■ **Work order**: Return the listing in full. Keep every word as it stands.

^^^^^^^^^^^^^^^^

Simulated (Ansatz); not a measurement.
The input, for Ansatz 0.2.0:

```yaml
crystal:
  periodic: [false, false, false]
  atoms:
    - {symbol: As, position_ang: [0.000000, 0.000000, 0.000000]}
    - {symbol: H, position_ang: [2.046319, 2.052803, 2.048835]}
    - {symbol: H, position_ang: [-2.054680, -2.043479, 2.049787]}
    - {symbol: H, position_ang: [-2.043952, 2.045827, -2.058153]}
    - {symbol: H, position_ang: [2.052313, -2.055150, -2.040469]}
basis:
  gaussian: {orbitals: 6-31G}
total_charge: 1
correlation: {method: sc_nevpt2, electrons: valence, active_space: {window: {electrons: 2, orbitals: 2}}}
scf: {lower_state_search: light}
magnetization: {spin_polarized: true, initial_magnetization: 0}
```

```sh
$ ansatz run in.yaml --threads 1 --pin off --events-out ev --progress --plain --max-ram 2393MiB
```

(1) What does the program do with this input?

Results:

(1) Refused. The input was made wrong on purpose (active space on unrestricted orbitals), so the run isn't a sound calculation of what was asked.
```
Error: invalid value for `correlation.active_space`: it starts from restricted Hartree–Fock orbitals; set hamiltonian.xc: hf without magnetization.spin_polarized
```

^^^^^^^^^^^^^^^^

■ **Exercise solution**:
Simulated (Ansatz); not a measurement.
The input, for Ansatz 0.2.0:

```yaml
crystal:
  periodic: [false, false, false]
  atoms:
    - {symbol: As, position_ang: [0.000000, 0.000000, 0.000000]}
    - {symbol: H, position_ang: [2.046319, 2.052803, 2.048835]}
    - {symbol: H, position_ang: [-2.054680, -2.043479, 2.049787]}
    - {symbol: H, position_ang: [-2.043952, 2.045827, -2.058153]}
    - {symbol: H, position_ang: [2.052313, -2.055150, -2.040469]}
basis:
  gaussian: {orbitals: 6-31G}
total_charge: 1
correlation: {method: sc_nevpt2, electrons: valence, active_space: {window: {electrons: 2, orbitals: 2}}}
scf: {lower_state_search: light}
magnetization: {spin_polarized: true, initial_magnetization: 0}
```

```sh
$ ansatz run in.yaml --threads 1 --pin off --events-out ev --progress --plain --max-ram 2393MiB
```

(1) What does the program do with this input?

Results:

(1) Refused. The input was made wrong on purpose (active space on unrestricted orbitals), so the run isn't a sound calculation of what was asked.
```
Error: invalid value for `correlation.active_space`: it starts from restricted Hartree–Fock orbitals; set hamiltonian.xc: hf without magnetization.spin_polarized
```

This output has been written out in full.